Down to the last line, reproduce the records exactly.

Start of EXTRACTED MATERIAL

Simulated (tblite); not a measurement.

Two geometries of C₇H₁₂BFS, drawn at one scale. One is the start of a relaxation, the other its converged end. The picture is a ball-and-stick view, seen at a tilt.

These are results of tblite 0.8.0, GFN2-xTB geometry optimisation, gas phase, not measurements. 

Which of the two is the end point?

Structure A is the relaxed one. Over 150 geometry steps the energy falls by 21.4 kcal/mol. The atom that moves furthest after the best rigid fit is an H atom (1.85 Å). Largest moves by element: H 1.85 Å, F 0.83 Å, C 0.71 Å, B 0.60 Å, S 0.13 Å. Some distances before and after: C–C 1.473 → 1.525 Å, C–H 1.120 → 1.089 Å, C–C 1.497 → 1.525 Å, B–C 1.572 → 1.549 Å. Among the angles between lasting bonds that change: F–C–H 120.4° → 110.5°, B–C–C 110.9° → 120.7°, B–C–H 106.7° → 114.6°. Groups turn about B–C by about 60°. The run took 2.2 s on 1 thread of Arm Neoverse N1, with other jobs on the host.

End of EXTRACTED MATERIAL

◆ TASK RESULT ◆
Simulated (tblite); not a measurement.

Two geometries of C₇H₁₂BFS, drawn at one scale. One is the start of a relaxation, the other its converged end. The picture is a ball-and-stick view, seen at a tilt.

These are results of tblite 0.8.0, GFN2-xTB geometry optimisation, gas phase, not measurements. 

Which of the two is the end point?

Structure A is the relaxed one. Over 150 geometry steps the energy falls by 21.4 kcal/mol. The atom that moves furthest after the best rigid fit is an H atom (1.85 Å). Largest moves by element: H 1.85 Å, F 0.83 Å, C 0.71 Å, B 0.60 Å, S 0.13 Å. Some distances before and after: C–C 1.473 → 1.525 Å, C–H 1.120 → 1.089 Å, C–C 1.497 → 1.525 Å, B–C 1.572 → 1.549 Å. Among the angles between lasting bonds that change: F–C–H 120.4° → 110.5°, B–C–C 110.9° → 120.7°, B–C–H 106.7° → 114.6°. Groups turn about B–C by about 60°. The run took 2.2 s on 1 thread of Arm Neoverse N1, with other jobs on the host.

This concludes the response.